[DATA SUPPLIED]
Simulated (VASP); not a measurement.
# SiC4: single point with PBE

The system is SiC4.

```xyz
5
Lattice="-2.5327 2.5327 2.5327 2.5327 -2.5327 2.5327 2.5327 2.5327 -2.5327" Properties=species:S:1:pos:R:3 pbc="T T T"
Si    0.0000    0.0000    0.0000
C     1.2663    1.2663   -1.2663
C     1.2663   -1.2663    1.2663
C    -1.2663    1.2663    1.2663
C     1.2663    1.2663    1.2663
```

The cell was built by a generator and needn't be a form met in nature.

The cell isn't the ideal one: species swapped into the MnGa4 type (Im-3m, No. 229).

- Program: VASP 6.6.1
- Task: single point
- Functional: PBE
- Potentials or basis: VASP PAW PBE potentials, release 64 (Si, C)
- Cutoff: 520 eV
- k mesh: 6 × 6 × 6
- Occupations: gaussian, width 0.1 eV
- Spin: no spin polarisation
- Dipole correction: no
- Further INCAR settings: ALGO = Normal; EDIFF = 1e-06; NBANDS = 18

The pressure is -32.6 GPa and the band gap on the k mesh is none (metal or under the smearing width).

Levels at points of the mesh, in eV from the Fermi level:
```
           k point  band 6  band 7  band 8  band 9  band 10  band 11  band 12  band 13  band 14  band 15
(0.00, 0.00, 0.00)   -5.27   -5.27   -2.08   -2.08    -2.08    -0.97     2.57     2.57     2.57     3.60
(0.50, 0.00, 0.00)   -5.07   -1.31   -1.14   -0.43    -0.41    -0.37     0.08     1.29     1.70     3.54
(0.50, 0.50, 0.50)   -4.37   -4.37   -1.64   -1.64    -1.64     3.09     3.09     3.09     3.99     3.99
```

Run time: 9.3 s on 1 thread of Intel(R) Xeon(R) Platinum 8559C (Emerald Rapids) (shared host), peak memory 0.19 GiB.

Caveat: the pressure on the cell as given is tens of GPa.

[BRIEF]
Write out the listing's lines exactly, from its first line through the line that contains "Run time: 9.3", and stop there.

[EXERCISE ANSWER]
Simulated (VASP); not a measurement.
# SiC4: single point with PBE

The system is SiC4.

```xyz
5
Lattice="-2.5327 2.5327 2.5327 2.5327 -2.5327 2.5327 2.5327 2.5327 -2.5327" Properties=species:S:1:pos:R:3 pbc="T T T"
Si    0.0000    0.0000    0.0000
C     1.2663    1.2663   -1.2663
C     1.2663   -1.2663    1.2663
C    -1.2663    1.2663    1.2663
C     1.2663    1.2663    1.2663
```

The cell was built by a generator and needn't be a form met in nature.

The cell isn't the ideal one: species swapped into the MnGa4 type (Im-3m, No. 229).

- Program: VASP 6.6.1
- Task: single point
- Functional: PBE
- Potentials or basis: VASP PAW PBE potentials, release 64 (Si, C)
- Cutoff: 520 eV
- k mesh: 6 × 6 × 6
- Occupations: gaussian, width 0.1 eV
- Spin: no spin polarisation
- Dipole correction: no
- Further INCAR settings: ALGO = Normal; EDIFF = 1e-06; NBANDS = 18

The pressure is -32.6 GPa and the band gap on the k mesh is none (metal or under the smearing width).

Levels at points of the mesh, in eV from the Fermi level:
```
           k point  band 6  band 7  band 8  band 9  band 10  band 11  band 12  band 13  band 14  band 15
(0.00, 0.00, 0.00)   -5.27   -5.27   -2.08   -2.08    -2.08    -0.97     2.57     2.57     2.57     3.60
(0.50, 0.00, 0.00)   -5.07   -1.31   -1.14   -0.43    -0.41    -0.37     0.08     1.29     1.70     3.54
(0.50, 0.50, 0.50)   -4.37   -4.37   -1.64   -1.64    -1.64     3.09     3.09     3.09     3.99     3.99
```

Run time: 9.3 s on 1 thread of Intel(R) Xeon(R) Platinum 8559C (Emerald Rapids) (shared host), peak memory 0.19 GiB.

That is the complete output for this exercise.